**REQUIREMENT:** Your response should be the complete set of records, reproduced exactly.

::: RECORDS SUPPLIED
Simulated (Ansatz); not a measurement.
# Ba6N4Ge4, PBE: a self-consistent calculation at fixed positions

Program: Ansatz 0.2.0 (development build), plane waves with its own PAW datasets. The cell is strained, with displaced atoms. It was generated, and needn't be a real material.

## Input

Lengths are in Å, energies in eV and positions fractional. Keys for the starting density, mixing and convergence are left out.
::::::

**REPLY:**
Simulated (Ansatz); not a measurement.
# Ba6N4Ge4, PBE: a self-consistent calculation at fixed positions

Program: Ansatz 0.2.0 (development build), plane waves with its own PAW datasets. The cell is strained, with displaced atoms. It was generated, and needn't be a real material.

## Input

Lengths are in Å, energies in eV and positions fractional. Keys for the starting density, mixing and convergence are left out.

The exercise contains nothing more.